**Required action:** Begin at the top of the listing below. Write each line out exactly, ending with the line that holds "## 1. The system as given".

····················

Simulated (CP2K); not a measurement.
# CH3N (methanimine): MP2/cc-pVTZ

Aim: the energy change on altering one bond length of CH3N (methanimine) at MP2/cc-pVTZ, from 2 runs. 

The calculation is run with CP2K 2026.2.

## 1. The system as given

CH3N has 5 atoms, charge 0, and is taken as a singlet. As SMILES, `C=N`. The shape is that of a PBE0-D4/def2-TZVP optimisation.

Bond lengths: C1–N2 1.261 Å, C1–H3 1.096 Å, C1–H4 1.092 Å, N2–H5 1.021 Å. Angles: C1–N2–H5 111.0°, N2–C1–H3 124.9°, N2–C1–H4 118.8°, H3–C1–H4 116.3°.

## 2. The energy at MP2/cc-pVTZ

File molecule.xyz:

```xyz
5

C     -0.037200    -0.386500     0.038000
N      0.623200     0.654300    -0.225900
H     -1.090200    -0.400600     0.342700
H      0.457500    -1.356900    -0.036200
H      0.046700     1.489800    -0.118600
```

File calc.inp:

····················

**Response box:**
Simulated (CP2K); not a measurement.
# CH3N (methanimine): MP2/cc-pVTZ

Aim: the energy change on altering one bond length of CH3N (methanimine) at MP2/cc-pVTZ, from 2 runs. 

The calculation is run with CP2K 2026.2.

## 1. The system as given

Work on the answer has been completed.